*Brief*: Please print the entries below exactly, from the line with "Level of theory: PBE" through the line with "Base settings: basis.ecutwfc", including both of those lines and leaving out all others.

*Extracted material*:
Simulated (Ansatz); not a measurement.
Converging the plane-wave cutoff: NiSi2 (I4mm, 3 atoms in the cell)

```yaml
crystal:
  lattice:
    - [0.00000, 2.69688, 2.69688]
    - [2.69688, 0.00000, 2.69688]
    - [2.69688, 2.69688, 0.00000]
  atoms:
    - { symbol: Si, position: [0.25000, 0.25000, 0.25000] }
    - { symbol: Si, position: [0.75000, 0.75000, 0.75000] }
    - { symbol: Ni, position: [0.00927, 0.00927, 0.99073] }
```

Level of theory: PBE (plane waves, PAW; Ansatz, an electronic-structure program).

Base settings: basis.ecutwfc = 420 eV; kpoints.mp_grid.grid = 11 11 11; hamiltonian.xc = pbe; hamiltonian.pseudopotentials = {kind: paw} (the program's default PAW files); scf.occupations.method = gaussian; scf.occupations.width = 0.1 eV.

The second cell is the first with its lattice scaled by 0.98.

*Response area*:
Level of theory: PBE (plane waves, PAW; Ansatz, an electronic-structure program).

Base settings: basis.ecutwfc = 420 eV; kpoints.mp_grid.grid = 11 11 11; hamiltonian.xc = pbe; hamiltonian.pseudopotentials = {kind: paw} (the program's default PAW files); scf.occupations.method = gaussian; scf.occupations.width = 0.1 eV.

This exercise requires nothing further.